From the first line to the last, reproduce the data exactly.

[[ EXTRACTED MATERIAL open ]]
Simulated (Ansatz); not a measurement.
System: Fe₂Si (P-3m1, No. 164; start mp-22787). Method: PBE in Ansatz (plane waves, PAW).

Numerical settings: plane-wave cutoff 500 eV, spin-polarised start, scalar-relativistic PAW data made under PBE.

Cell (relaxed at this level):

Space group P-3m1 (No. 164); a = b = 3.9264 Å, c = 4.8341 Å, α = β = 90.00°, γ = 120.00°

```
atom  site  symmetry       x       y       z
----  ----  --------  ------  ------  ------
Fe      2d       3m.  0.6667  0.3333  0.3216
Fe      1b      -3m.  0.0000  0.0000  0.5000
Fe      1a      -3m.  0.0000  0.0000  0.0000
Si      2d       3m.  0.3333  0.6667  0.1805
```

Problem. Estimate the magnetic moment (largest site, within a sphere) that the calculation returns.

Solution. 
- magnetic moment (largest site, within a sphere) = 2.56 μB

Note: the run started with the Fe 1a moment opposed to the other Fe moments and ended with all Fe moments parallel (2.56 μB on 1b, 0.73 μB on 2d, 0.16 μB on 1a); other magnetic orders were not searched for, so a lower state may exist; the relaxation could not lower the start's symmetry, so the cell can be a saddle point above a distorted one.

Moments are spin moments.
[[ EXTRACTED MATERIAL closed ]]

• RESPONSE AREA:
Simulated (Ansatz); not a measurement.
System: Fe₂Si (P-3m1, No. 164; start mp-22787). Method: PBE in Ansatz (plane waves, PAW).

Numerical settings: plane-wave cutoff 500 eV, spin-polarised start, scalar-relativistic PAW data made under PBE.

Cell (relaxed at this level):

Space group P-3m1 (No. 164); a = b = 3.9264 Å, c = 4.8341 Å, α = β = 90.00°, γ = 120.00°

```
atom  site  symmetry       x       y       z
----  ----  --------  ------  ------  ------
Fe      2d       3m.  0.6667  0.3333  0.3216
Fe      1b      -3m.  0.0000  0.0000  0.5000
Fe      1a      -3m.  0.0000  0.0000  0.0000
Si      2d       3m.  0.3333  0.6667  0.1805
```

Problem. Estimate the magnetic moment (largest site, within a sphere) that the calculation returns.

Solution. 
- magnetic moment (largest site, within a sphere) = 2.56 μB

Note: the run started with the Fe 1a moment opposed to the other Fe moments and ended with all Fe moments parallel (2.56 μB on 1b, 0.73 μB on 2d, 0.16 μB on 1a); other magnetic orders were not searched for, so a lower state may exist; the relaxation could not lower the start's symmetry, so the cell can be a saddle point above a distorted one.

Moments are spin moments.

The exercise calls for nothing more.